▶ DATA LISTING
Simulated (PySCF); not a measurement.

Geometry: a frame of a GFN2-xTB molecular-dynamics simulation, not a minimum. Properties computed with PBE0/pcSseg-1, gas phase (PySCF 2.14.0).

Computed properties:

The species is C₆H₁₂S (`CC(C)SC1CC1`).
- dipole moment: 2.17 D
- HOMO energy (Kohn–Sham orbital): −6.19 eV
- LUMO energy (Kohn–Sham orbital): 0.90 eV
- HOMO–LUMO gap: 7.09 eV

▶ ACTION ITEM
Within the material above, copy exactly the lines from the line that holds "The species is" up to and including the line that holds "- LUMO energy (Kohn–Sham orbital): 0.90 eV".

▶ SOLUTION
The species is C₆H₁₂S (`CC(C)SC1CC1`).
- dipole moment: 2.17 D
- HOMO energy (Kohn–Sham orbital): −6.19 eV
- LUMO energy (Kohn–Sham orbital): 0.90 eV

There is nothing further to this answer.